■ **ACTIVITY**
What is needed is the whole of the data, set down exactly.

┌──
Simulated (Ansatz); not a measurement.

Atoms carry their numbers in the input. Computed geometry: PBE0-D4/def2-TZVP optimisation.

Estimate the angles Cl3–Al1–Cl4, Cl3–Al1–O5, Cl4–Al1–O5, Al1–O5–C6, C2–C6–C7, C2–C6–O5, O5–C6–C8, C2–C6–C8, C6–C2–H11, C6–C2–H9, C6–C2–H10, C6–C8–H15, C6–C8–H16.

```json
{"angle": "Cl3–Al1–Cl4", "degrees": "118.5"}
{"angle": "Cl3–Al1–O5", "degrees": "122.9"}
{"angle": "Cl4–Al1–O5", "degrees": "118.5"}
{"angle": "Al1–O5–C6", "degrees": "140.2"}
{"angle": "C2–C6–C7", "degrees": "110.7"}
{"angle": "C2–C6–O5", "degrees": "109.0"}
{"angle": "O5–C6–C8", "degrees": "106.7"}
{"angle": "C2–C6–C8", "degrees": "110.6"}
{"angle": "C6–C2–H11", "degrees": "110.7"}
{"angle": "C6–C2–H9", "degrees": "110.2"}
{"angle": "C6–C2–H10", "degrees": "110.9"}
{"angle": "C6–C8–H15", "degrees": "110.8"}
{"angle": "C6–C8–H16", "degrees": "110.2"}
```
└──

■ **EXPECTED ANSWER**
Simulated (Ansatz); not a measurement.

Atoms carry their numbers in the input. Computed geometry: PBE0-D4/def2-TZVP optimisation.

Estimate the angles Cl3–Al1–Cl4, Cl3–Al1–O5, Cl4–Al1–O5, Al1–O5–C6, C2–C6–C7, C2–C6–O5, O5–C6–C8, C2–C6–C8, C6–C2–H11, C6–C2–H9, C6–C2–H10, C6–C8–H15, C6–C8–H16.

```json
{"angle": "Cl3–Al1–Cl4", "degrees": "118.5"}
{"angle": "Cl3–Al1–O5", "degrees": "122.9"}
{"angle": "Cl4–Al1–O5", "degrees": "118.5"}
{"angle": "Al1–O5–C6", "degrees": "140.2"}
{"angle": "C2–C6–C7", "degrees": "110.7"}
{"angle": "C2–C6–O5", "degrees": "109.0"}
{"angle": "O5–C6–C8", "degrees": "106.7"}
{"angle": "C2–C6–C8", "degrees": "110.6"}
{"angle": "C6–C2–H11", "degrees": "110.7"}
{"angle": "C6–C2–H9", "degrees": "110.2"}
{"angle": "C6–C2–H10", "degrees": "110.9"}
{"angle": "C6–C8–H15", "degrees": "110.8"}
{"angle": "C6–C8–H16", "degrees": "110.2"}
```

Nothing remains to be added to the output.